## Requirement
Take the entries below and print only the lines from the one with "1.50 | -0.64 |" through the one with "A: y = -0.070", exactly as they stand, both ends included.

## Given information
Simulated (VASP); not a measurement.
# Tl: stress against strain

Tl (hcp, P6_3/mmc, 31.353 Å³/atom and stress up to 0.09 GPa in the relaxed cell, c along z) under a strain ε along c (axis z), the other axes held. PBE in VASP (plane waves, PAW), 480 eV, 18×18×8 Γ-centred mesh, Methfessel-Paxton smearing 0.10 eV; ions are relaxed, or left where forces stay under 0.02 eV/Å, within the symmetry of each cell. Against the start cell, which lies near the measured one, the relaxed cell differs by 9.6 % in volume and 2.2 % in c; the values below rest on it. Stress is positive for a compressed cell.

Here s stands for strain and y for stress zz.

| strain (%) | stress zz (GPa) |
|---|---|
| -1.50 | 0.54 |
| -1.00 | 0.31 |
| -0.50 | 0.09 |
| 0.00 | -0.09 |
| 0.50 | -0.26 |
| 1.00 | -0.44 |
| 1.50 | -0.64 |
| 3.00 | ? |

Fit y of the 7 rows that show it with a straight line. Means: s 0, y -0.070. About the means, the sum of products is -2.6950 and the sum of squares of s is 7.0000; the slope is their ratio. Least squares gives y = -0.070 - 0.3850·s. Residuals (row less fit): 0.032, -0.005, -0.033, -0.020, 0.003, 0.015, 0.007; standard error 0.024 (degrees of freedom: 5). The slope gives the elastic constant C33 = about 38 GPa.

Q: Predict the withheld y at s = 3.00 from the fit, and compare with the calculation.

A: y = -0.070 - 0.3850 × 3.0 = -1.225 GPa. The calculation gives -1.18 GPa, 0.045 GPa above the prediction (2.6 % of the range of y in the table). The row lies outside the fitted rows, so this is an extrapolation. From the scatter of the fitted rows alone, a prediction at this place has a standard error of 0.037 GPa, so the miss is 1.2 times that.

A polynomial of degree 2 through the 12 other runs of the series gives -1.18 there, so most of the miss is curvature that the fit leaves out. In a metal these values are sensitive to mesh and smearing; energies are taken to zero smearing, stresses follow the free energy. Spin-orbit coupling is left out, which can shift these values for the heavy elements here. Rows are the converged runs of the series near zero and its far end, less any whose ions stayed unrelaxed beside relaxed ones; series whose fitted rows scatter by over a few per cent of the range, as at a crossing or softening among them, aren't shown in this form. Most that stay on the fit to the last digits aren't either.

## Written answer
| 1.50 | -0.64 |
| 3.00 | ? |

Fit y of the 7 rows that show it with a straight line. Means: s 0, y -0.070. About the means, the sum of products is -2.6950 and the sum of squares of s is 7.0000; the slope is their ratio. Least squares gives y = -0.070 - 0.3850·s. Residuals (row less fit): 0.032, -0.005, -0.033, -0.020, 0.003, 0.015, 0.007; standard error 0.024 (degrees of freedom: 5). The slope gives the elastic constant C33 = about 38 GPa.

Q: Predict the withheld y at s = 3.00 from the fit, and compare with the calculation.

A: y = -0.070 - 0.3850 × 3.0 = -1.225 GPa. The calculation gives -1.18 GPa, 0.045 GPa above the prediction (2.6 % of the range of y in the table). The row lies outside the fitted rows, so this is an extrapolation. From the scatter of the fitted rows alone, a prediction at this place has a standard error of 0.037 GPa, so the miss is 1.2 times that.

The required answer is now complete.